--- Dataset excerpts ---
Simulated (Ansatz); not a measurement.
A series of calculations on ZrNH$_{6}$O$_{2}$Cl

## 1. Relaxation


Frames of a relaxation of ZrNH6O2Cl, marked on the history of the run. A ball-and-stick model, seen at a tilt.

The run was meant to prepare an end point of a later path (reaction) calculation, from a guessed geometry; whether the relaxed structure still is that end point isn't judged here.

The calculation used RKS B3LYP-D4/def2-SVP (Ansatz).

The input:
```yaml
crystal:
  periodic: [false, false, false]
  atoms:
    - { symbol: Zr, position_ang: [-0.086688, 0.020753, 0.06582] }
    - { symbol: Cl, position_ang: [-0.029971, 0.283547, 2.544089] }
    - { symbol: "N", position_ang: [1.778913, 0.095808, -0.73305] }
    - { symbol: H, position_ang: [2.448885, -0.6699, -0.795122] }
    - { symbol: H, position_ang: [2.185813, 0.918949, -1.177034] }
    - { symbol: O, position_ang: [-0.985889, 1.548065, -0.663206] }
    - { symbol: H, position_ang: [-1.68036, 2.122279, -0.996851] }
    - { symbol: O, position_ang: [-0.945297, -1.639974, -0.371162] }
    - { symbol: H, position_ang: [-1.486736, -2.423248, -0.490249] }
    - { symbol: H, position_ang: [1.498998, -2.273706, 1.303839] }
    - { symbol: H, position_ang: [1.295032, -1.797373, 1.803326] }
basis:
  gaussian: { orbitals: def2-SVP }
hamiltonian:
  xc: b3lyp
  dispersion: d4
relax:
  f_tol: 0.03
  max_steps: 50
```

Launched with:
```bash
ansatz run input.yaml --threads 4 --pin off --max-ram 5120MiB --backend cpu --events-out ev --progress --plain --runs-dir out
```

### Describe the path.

--- Action item ---
The output should be exactly the lines above from the line containing "Frames of a" to the line containing "The run was", inclusive, with no other lines.

--- Exercise answer ---
Frames of a relaxation of ZrNH6O2Cl, marked on the history of the run. A ball-and-stick model, seen at a tilt.

The run was meant to prepare an end point of a later path (reaction) calculation, from a guessed geometry; whether the relaxed structure still is that end point isn't judged here.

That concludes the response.